WORK ORDER => Transcribe every record exactly as it appears.

Start of Block
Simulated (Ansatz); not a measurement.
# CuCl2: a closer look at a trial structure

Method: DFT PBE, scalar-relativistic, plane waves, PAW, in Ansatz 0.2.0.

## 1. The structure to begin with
End of Block

TASK OUTPUT =>
Simulated (Ansatz); not a measurement.
# CuCl2: a closer look at a trial structure

Method: DFT PBE, scalar-relativistic, plane waves, PAW, in Ansatz 0.2.0.

## 1. The structure to begin with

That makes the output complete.